Repeat only the stretch of lines below that runs from the line with "The values are" through the line with "B, Na → H. For", unaltered.

---+---

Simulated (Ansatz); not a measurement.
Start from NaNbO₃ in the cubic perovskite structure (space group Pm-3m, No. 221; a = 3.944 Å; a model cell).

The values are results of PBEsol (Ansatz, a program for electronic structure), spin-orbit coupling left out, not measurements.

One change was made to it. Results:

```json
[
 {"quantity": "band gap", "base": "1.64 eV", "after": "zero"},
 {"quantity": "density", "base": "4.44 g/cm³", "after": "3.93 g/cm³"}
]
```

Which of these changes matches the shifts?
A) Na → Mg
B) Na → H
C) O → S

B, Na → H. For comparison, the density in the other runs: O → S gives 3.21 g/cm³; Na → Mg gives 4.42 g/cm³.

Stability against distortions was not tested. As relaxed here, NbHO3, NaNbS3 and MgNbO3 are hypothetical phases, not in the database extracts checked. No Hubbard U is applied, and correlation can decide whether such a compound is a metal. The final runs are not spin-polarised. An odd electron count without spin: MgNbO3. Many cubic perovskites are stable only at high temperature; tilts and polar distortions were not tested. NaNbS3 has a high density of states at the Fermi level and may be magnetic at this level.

---+---

• **Problem solution**
The values are results of PBEsol (Ansatz, a program for electronic structure), spin-orbit coupling left out, not measurements.

One change was made to it. Results:

```json
[
 {"quantity": "band gap", "base": "1.64 eV", "after": "zero"},
 {"quantity": "density", "base": "4.44 g/cm³", "after": "3.93 g/cm³"}
]
```

Which of these changes matches the shifts?
A) Na → Mg
B) Na → H
C) O → S

B, Na → H. For comparison, the density in the other runs: O → S gives 3.21 g/cm³; Na → Mg gives 4.42 g/cm³.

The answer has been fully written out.